╔══
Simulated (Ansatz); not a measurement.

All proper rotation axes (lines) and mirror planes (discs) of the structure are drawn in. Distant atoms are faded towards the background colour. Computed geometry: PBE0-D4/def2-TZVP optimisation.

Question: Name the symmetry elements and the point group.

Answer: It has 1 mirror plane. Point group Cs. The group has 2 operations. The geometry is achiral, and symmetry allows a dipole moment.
╚══

Work instruction >>
Each line from the beginning of the listing up to the line where "Question: Name the" appears needs to be given again exactly; please add nothing else.

Written reply >>
Simulated (Ansatz); not a measurement.

All proper rotation axes (lines) and mirror planes (discs) of the structure are drawn in. Distant atoms are faded towards the background colour. Computed geometry: PBE0-D4/def2-TZVP optimisation.

Question: Name the symmetry elements and the point group.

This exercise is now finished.